● Work request: Nothing in the records may be dropped or altered when you repeat them.

● Dataset entries:
· · · ·

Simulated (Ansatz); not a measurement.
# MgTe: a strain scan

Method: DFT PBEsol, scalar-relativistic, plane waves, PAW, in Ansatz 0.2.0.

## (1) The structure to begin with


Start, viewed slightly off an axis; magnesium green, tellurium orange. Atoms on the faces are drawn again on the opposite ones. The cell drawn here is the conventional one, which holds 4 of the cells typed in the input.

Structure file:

· · · ·

● Exercise response:
Simulated (Ansatz); not a measurement.
# MgTe: a strain scan

Method: DFT PBEsol, scalar-relativistic, plane waves, PAW, in Ansatz 0.2.0.

## (1) The structure to begin with


Start, viewed slightly off an axis; magnesium green, tellurium orange. Atoms on the faces are drawn again on the opposite ones. The cell drawn here is the conventional one, which holds 4 of the cells typed in the input.

Structure file:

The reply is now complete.